=== Section Start ===
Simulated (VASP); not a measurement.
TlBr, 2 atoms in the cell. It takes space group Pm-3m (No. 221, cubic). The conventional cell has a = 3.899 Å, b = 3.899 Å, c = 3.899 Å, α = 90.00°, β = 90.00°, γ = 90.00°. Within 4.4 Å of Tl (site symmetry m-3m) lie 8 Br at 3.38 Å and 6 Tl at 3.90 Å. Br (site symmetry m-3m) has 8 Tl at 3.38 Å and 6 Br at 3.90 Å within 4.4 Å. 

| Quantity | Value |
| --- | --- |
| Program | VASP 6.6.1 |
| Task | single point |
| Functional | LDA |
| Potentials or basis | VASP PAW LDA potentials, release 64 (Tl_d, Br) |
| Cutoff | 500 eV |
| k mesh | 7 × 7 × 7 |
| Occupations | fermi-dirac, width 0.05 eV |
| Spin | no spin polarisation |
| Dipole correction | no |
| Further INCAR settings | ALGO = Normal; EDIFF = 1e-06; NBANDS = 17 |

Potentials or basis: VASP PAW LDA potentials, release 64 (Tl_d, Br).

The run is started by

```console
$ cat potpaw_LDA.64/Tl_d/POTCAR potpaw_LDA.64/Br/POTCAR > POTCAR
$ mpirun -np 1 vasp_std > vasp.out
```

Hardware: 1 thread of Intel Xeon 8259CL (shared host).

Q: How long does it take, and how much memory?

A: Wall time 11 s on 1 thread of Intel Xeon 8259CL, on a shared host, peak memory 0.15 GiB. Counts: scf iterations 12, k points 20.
=== Section End ===

**Brief:** Exactly as they appear, copy the lines of the listing above from the first through the one that contains "Q: How long", and nothing more.

**Answer section:**
Simulated (VASP); not a measurement.
TlBr, 2 atoms in the cell. It takes space group Pm-3m (No. 221, cubic). The conventional cell has a = 3.899 Å, b = 3.899 Å, c = 3.899 Å, α = 90.00°, β = 90.00°, γ = 90.00°. Within 4.4 Å of Tl (site symmetry m-3m) lie 8 Br at 3.38 Å and 6 Tl at 3.90 Å. Br (site symmetry m-3m) has 8 Tl at 3.38 Å and 6 Br at 3.90 Å within 4.4 Å. 

| Quantity | Value |
| --- | --- |
| Program | VASP 6.6.1 |
| Task | single point |
| Functional | LDA |
| Potentials or basis | VASP PAW LDA potentials, release 64 (Tl_d, Br) |
| Cutoff | 500 eV |
| k mesh | 7 × 7 × 7 |
| Occupations | fermi-dirac, width 0.05 eV |
| Spin | no spin polarisation |
| Dipole correction | no |
| Further INCAR settings | ALGO = Normal; EDIFF = 1e-06; NBANDS = 17 |

Potentials or basis: VASP PAW LDA potentials, release 64 (Tl_d, Br).

The run is started by

```console
$ cat potpaw_LDA.64/Tl_d/POTCAR potpaw_LDA.64/Br/POTCAR > POTCAR
$ mpirun -np 1 vasp_std > vasp.out
```

Hardware: 1 thread of Intel Xeon 8259CL (shared host).

Q: How long does it take, and how much memory?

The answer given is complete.